***** Entries shown

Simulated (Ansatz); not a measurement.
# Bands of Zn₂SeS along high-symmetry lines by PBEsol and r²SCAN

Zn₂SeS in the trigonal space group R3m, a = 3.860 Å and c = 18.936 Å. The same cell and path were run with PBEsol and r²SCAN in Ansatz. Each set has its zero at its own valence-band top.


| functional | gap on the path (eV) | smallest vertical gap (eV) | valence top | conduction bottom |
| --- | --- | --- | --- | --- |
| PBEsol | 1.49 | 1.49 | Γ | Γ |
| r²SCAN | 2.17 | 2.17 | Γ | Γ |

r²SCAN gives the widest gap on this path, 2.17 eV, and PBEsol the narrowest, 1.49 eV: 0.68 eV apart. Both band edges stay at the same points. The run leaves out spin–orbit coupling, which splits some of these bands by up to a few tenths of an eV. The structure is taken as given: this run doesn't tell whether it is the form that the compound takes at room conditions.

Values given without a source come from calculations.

**********

Work request:
Please reproduce exactly the lines in the listing above from the one containing "Zn₂SeS in the" through the one containing "2.17 | Γ | Γ |", both included, and nothing more.

Exercise solution:
Zn₂SeS in the trigonal space group R3m, a = 3.860 Å and c = 18.936 Å. The same cell and path were run with PBEsol and r²SCAN in Ansatz. Each set has its zero at its own valence-band top.


| functional | gap on the path (eV) | smallest vertical gap (eV) | valence top | conduction bottom |
| --- | --- | --- | --- | --- |
| PBEsol | 1.49 | 1.49 | Γ | Γ |
| r²SCAN | 2.17 | 2.17 | Γ | Γ |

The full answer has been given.